• Assignment
Print each entry word for word.

### Material supplied

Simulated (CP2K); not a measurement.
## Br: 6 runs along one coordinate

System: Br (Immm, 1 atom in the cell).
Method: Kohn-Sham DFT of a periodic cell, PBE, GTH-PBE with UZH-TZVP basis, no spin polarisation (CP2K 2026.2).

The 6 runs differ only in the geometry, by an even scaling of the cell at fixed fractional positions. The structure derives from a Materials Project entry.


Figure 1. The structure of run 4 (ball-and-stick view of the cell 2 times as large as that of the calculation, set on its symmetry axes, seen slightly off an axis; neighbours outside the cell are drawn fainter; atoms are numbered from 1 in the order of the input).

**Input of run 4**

######

• Worked solution
Simulated (CP2K); not a measurement.
## Br: 6 runs along one coordinate

System: Br (Immm, 1 atom in the cell).
Method: Kohn-Sham DFT of a periodic cell, PBE, GTH-PBE with UZH-TZVP basis, no spin polarisation (CP2K 2026.2).

The 6 runs differ only in the geometry, by an even scaling of the cell at fixed fractional positions. The structure derives from a Materials Project entry.


Figure 1. The structure of run 4 (ball-and-stick view of the cell 2 times as large as that of the calculation, set on its symmetry axes, seen slightly off an axis; neighbours outside the cell are drawn fainter; atoms are numbered from 1 in the order of the input).

**Input of run 4**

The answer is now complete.